Could you please repeat the data below word for word?

━━━━━━━━━━━━━━━━━━━━

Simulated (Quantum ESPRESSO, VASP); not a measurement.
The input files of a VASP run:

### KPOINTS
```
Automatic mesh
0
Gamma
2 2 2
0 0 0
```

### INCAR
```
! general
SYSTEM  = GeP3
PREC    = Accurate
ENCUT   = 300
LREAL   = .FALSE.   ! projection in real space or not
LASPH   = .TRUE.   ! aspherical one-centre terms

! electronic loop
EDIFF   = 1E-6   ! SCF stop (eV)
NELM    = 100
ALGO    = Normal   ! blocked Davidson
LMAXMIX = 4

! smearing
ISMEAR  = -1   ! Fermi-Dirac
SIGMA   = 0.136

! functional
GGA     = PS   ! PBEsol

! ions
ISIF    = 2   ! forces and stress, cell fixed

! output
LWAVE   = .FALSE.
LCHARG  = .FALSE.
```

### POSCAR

━━━━━━━━━━━━━━━━━━━━

*Task output*.
Simulated (Quantum ESPRESSO, VASP); not a measurement.
The input files of a VASP run:

### KPOINTS
```
Automatic mesh
0
Gamma
2 2 2
0 0 0
```

### INCAR
```
! general
SYSTEM  = GeP3
PREC    = Accurate
ENCUT   = 300
LREAL   = .FALSE.   ! projection in real space or not
LASPH   = .TRUE.   ! aspherical one-centre terms

! electronic loop
EDIFF   = 1E-6   ! SCF stop (eV)
NELM    = 100
ALGO    = Normal   ! blocked Davidson
LMAXMIX = 4

! smearing
ISMEAR  = -1   ! Fermi-Dirac
SIGMA   = 0.136

! functional
GGA     = PS   ! PBEsol

! ions
ISIF    = 2   ! forces and stress, cell fixed

! output
LWAVE   = .FALSE.
LCHARG  = .FALSE.
```

### POSCAR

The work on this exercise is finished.